* Source information *
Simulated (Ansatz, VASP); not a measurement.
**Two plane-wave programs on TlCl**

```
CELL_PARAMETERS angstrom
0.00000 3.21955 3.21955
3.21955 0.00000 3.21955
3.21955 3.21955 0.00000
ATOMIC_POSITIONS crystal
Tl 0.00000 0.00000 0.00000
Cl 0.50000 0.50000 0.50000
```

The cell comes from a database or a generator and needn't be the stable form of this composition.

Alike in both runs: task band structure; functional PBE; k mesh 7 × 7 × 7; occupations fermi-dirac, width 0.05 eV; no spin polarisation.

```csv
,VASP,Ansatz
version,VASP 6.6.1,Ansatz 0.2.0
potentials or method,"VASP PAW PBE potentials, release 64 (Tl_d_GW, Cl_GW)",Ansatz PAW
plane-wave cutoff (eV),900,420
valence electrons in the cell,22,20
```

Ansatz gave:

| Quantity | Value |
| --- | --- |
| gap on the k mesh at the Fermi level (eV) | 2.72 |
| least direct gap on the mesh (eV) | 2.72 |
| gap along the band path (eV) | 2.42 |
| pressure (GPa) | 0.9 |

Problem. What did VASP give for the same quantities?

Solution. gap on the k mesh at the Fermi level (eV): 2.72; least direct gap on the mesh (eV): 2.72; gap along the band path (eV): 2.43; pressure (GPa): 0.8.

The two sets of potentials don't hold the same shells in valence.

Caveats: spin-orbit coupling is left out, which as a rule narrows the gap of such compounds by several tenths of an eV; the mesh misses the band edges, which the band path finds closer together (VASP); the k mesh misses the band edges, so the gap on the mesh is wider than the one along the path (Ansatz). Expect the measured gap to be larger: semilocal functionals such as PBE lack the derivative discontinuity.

* Exercise *
Within the material above, extract exactly the lines that start at the line containing "(GPa) | 0.9 |" and stop after the line containing "Solution. gap on", and only those.

* Result *
| pressure (GPa) | 0.9 |

Problem. What did VASP give for the same quantities?

Solution. gap on the k mesh at the Fermi level (eV): 2.72; least direct gap on the mesh (eV): 2.72; gap along the band path (eV): 2.43; pressure (GPa): 0.8.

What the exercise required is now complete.